> [Exercise] Each line of the material below should be reproduced exactly.

> [Given information]
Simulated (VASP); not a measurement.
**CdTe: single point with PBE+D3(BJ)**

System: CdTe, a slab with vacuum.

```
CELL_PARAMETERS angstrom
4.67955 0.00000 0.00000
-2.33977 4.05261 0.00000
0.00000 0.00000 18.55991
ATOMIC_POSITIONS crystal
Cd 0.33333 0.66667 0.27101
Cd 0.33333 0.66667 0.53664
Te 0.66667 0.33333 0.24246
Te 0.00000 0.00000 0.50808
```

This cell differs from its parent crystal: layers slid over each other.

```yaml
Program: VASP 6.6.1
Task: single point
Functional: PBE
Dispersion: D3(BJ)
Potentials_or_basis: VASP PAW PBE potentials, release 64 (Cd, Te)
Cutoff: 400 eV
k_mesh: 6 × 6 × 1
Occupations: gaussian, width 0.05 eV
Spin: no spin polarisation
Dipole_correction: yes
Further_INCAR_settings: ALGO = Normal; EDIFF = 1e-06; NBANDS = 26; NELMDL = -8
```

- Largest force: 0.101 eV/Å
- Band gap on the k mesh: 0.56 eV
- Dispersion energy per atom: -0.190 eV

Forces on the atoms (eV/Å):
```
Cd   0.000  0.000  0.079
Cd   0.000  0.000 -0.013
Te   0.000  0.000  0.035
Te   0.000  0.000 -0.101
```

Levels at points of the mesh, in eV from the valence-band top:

> [Exercise solution]
Simulated (VASP); not a measurement.
**CdTe: single point with PBE+D3(BJ)**

System: CdTe, a slab with vacuum.

```
CELL_PARAMETERS angstrom
4.67955 0.00000 0.00000
-2.33977 4.05261 0.00000
0.00000 0.00000 18.55991
ATOMIC_POSITIONS crystal
Cd 0.33333 0.66667 0.27101
Cd 0.33333 0.66667 0.53664
Te 0.66667 0.33333 0.24246
Te 0.00000 0.00000 0.50808
```

This cell differs from its parent crystal: layers slid over each other.

```yaml
Program: VASP 6.6.1
Task: single point
Functional: PBE
Dispersion: D3(BJ)
Potentials_or_basis: VASP PAW PBE potentials, release 64 (Cd, Te)
Cutoff: 400 eV
k_mesh: 6 × 6 × 1
Occupations: gaussian, width 0.05 eV
Spin: no spin polarisation
Dipole_correction: yes
Further_INCAR_settings: ALGO = Normal; EDIFF = 1e-06; NBANDS = 26; NELMDL = -8
```

- Largest force: 0.101 eV/Å
- Band gap on the k mesh: 0.56 eV
- Dispersion energy per atom: -0.190 eV

Forces on the atoms (eV/Å):
```
Cd   0.000  0.000  0.079
Cd   0.000  0.000 -0.013
Te   0.000  0.000  0.035
Te   0.000  0.000 -0.101
```

Levels at points of the mesh, in eV from the valence-band top:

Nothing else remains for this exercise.